» TASK ITEM:
The lines from the top of the data down to the line with "Describe the bonding that the map shows." should be repeated exactly, both ends included.

» DATASET ENTRIES:
####################
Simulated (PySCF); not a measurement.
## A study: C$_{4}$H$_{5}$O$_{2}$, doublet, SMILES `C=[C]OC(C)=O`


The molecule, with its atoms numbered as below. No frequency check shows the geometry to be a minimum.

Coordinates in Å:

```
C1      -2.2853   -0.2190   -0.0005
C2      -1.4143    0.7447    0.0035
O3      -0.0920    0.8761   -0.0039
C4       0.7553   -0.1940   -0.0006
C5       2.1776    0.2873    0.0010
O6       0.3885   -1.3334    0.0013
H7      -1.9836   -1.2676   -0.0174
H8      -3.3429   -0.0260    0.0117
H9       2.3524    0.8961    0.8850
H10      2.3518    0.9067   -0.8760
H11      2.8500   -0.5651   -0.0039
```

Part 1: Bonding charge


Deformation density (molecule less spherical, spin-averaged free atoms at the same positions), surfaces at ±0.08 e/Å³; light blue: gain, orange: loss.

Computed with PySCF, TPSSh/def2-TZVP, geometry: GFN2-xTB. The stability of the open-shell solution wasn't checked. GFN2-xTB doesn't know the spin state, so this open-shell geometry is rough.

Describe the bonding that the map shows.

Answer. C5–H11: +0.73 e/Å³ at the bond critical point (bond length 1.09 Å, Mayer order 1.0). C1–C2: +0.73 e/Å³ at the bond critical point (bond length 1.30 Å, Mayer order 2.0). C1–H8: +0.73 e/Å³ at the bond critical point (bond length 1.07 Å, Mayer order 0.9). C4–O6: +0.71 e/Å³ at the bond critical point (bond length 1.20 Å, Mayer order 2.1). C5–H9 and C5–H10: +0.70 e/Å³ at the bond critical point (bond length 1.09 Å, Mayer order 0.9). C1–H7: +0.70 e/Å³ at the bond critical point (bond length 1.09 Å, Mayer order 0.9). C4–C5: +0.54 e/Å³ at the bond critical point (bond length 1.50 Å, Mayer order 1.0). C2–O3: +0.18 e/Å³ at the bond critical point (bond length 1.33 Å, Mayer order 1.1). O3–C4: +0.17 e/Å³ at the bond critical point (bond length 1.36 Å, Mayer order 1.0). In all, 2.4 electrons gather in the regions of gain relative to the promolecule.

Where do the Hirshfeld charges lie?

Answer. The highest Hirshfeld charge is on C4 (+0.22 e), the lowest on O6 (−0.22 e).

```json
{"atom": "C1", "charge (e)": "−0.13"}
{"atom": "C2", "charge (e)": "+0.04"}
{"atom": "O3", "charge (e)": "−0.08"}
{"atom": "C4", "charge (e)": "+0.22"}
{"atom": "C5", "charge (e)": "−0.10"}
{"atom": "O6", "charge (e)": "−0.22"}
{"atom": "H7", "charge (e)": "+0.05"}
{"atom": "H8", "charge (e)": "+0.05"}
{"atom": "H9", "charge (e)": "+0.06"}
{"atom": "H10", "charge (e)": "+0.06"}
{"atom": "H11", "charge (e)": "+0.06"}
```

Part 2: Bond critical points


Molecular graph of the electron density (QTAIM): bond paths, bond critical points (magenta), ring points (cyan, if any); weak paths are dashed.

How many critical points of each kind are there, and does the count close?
####################

» RESULT:
Simulated (PySCF); not a measurement.
## A study: C$_{4}$H$_{5}$O$_{2}$, doublet, SMILES `C=[C]OC(C)=O`


The molecule, with its atoms numbered as below. No frequency check shows the geometry to be a minimum.

Coordinates in Å:

```
C1      -2.2853   -0.2190   -0.0005
C2      -1.4143    0.7447    0.0035
O3      -0.0920    0.8761   -0.0039
C4       0.7553   -0.1940   -0.0006
C5       2.1776    0.2873    0.0010
O6       0.3885   -1.3334    0.0013
H7      -1.9836   -1.2676   -0.0174
H8      -3.3429   -0.0260    0.0117
H9       2.3524    0.8961    0.8850
H10      2.3518    0.9067   -0.8760
H11      2.8500   -0.5651   -0.0039
```

Part 1: Bonding charge


Deformation density (molecule less spherical, spin-averaged free atoms at the same positions), surfaces at ±0.08 e/Å³; light blue: gain, orange: loss.

Computed with PySCF, TPSSh/def2-TZVP, geometry: GFN2-xTB. The stability of the open-shell solution wasn't checked. GFN2-xTB doesn't know the spin state, so this open-shell geometry is rough.

Describe the bonding that the map shows.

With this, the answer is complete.